[[ Dataset entries, beginning ]]

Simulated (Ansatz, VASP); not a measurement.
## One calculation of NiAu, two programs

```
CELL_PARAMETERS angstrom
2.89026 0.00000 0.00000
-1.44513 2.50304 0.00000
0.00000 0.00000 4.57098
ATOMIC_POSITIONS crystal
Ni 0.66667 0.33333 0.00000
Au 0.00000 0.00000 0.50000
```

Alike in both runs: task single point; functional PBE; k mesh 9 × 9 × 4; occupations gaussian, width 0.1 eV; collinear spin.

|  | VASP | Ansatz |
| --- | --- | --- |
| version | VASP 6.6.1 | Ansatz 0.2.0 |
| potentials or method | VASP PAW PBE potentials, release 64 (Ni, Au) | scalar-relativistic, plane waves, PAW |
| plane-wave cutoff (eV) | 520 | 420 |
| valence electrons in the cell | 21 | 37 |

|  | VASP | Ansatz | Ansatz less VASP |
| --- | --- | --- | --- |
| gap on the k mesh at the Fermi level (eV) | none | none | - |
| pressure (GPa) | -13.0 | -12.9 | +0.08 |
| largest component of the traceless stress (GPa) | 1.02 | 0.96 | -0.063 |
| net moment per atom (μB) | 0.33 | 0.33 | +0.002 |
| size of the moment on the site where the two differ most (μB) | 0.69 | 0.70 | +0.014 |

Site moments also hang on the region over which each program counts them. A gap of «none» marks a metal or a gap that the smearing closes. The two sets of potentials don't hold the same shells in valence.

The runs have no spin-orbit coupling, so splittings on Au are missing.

[[ Dataset entries, end ]]

Each line from the top of the data, up to and including the line that contains "waves, PAW |", should be set down exactly.

→ Task answer
Simulated (Ansatz, VASP); not a measurement.
## One calculation of NiAu, two programs

```
CELL_PARAMETERS angstrom
2.89026 0.00000 0.00000
-1.44513 2.50304 0.00000
0.00000 0.00000 4.57098
ATOMIC_POSITIONS crystal
Ni 0.66667 0.33333 0.00000
Au 0.00000 0.00000 0.50000
```

Alike in both runs: task single point; functional PBE; k mesh 9 × 9 × 4; occupations gaussian, width 0.1 eV; collinear spin.

|  | VASP | Ansatz |
| --- | --- | --- |
| version | VASP 6.6.1 | Ansatz 0.2.0 |
| potentials or method | VASP PAW PBE potentials, release 64 (Ni, Au) | scalar-relativistic, plane waves, PAW |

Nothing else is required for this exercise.